***** SUPPLIED MATERIAL *****

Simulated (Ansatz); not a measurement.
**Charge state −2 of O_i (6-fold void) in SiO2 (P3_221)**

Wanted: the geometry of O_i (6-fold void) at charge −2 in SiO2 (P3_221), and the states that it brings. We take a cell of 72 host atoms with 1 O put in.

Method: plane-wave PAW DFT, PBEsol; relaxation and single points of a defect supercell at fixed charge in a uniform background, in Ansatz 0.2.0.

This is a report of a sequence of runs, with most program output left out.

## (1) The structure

*****

WORK ITEM. Every entry needs to be copied exactly as it was written.

TASK RESULT.
Simulated (Ansatz); not a measurement.
**Charge state −2 of O_i (6-fold void) in SiO2 (P3_221)**

Wanted: the geometry of O_i (6-fold void) at charge −2 in SiO2 (P3_221), and the states that it brings. We take a cell of 72 host atoms with 1 O put in.

Method: plane-wave PAW DFT, PBEsol; relaxation and single points of a defect supercell at fixed charge in a uniform background, in Ansatz 0.2.0.

This is a report of a sequence of runs, with most program output left out.

## (1) The structure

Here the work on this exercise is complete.